Source information —
※ ※ ※

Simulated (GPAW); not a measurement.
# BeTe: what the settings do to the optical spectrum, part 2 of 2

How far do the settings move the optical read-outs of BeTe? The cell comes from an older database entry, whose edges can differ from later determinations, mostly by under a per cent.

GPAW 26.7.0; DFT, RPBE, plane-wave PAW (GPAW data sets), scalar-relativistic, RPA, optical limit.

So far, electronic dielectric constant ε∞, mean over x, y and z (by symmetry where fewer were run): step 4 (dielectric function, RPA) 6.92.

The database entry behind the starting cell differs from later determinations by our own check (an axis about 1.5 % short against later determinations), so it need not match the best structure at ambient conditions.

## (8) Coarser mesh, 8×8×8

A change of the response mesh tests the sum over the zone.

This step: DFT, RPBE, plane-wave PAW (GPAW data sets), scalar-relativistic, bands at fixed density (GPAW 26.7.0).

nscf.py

※ ※ ※

Task item — Please give back exactly the lines of this listing beginning at the line with "GPAW 26.7.0; DFT, RPBE, plane-wave" and ending with the line with "This step: DFT, RPBE, plane-wave", both included, and nothing else.

Answer section —
GPAW 26.7.0; DFT, RPBE, plane-wave PAW (GPAW data sets), scalar-relativistic, RPA, optical limit.

So far, electronic dielectric constant ε∞, mean over x, y and z (by symmetry where fewer were run): step 4 (dielectric function, RPA) 6.92.

The database entry behind the starting cell differs from later determinations by our own check (an axis about 1.5 % short against later determinations), so it need not match the best structure at ambient conditions.

## (8) Coarser mesh, 8×8×8

A change of the response mesh tests the sum over the zone.

This step: DFT, RPBE, plane-wave PAW (GPAW data sets), scalar-relativistic, bands at fixed density (GPAW 26.7.0).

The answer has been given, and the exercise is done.